▶ Work task
Set down the records below in full, exactly as they read.

▶ Record excerpts
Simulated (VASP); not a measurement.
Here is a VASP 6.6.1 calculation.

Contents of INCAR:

▶ Task result
Simulated (VASP); not a measurement.
Here is a VASP 6.6.1 calculation.

Contents of INCAR:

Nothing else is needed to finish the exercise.